* **Exercise**:
Instruction for the entries that follow: retype exactly the lines from the line with "The sampling is now a 2×2×2 shifted mesh." to the line with "Numbers of over", both included, and omit all others.

* **Record set**:
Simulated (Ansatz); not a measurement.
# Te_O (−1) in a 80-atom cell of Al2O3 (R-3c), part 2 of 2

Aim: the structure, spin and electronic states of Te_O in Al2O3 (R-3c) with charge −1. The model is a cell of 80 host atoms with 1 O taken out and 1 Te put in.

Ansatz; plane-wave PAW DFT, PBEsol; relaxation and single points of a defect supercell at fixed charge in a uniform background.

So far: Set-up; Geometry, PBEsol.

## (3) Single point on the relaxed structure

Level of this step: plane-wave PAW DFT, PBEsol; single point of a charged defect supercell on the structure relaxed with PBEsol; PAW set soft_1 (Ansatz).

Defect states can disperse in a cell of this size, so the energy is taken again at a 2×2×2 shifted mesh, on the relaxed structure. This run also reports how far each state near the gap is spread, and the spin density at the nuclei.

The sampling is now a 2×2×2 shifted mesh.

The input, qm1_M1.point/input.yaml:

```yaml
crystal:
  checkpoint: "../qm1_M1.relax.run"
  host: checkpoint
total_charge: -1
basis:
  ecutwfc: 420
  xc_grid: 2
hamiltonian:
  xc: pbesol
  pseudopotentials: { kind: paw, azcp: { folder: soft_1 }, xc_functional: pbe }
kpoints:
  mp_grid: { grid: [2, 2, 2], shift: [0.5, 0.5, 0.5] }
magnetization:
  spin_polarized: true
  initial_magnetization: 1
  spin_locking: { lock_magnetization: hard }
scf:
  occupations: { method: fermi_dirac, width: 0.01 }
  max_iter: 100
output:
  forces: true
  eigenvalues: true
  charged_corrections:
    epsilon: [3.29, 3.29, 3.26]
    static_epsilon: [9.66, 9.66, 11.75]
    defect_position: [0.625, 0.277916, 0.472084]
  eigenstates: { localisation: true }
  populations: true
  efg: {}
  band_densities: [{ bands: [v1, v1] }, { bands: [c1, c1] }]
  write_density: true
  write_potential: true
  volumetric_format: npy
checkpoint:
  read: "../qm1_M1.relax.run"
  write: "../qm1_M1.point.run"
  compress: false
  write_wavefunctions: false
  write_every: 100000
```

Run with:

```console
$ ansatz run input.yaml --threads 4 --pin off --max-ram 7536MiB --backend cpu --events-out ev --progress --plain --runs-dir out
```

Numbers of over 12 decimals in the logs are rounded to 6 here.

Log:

* **Task response**:
The sampling is now a 2×2×2 shifted mesh.

The input, qm1_M1.point/input.yaml:

```yaml
crystal:
  checkpoint: "../qm1_M1.relax.run"
  host: checkpoint
total_charge: -1
basis:
  ecutwfc: 420
  xc_grid: 2
hamiltonian:
  xc: pbesol
  pseudopotentials: { kind: paw, azcp: { folder: soft_1 }, xc_functional: pbe }
kpoints:
  mp_grid: { grid: [2, 2, 2], shift: [0.5, 0.5, 0.5] }
magnetization:
  spin_polarized: true
  initial_magnetization: 1
  spin_locking: { lock_magnetization: hard }
scf:
  occupations: { method: fermi_dirac, width: 0.01 }
  max_iter: 100
output:
  forces: true
  eigenvalues: true
  charged_corrections:
    epsilon: [3.29, 3.29, 3.26]
    static_epsilon: [9.66, 9.66, 11.75]
    defect_position: [0.625, 0.277916, 0.472084]
  eigenstates: { localisation: true }
  populations: true
  efg: {}
  band_densities: [{ bands: [v1, v1] }, { bands: [c1, c1] }]
  write_density: true
  write_potential: true
  volumetric_format: npy
checkpoint:
  read: "../qm1_M1.relax.run"
  write: "../qm1_M1.point.run"
  compress: false
  write_wavefunctions: false
  write_every: 100000
```

Run with:

```console
$ ansatz run input.yaml --threads 4 --pin off --max-ram 7536MiB --backend cpu --events-out ev --progress --plain --runs-dir out
```

Numbers of over 12 decimals in the logs are rounded to 6 here.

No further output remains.